──────
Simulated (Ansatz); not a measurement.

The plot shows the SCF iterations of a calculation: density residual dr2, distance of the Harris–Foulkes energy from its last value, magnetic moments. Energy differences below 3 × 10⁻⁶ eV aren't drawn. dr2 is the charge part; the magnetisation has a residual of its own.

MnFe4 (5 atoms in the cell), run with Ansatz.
──────

- REQUIREMENT: Would you repeat each of the records above exactly?

- TASK RESULT:
Simulated (Ansatz); not a measurement.

The plot shows the SCF iterations of a calculation: density residual dr2, distance of the Harris–Foulkes energy from its last value, magnetic moments. Energy differences below 3 × 10⁻⁶ eV aren't drawn. dr2 is the charge part; the magnetisation has a residual of its own.

MnFe4 (5 atoms in the cell), run with Ansatz.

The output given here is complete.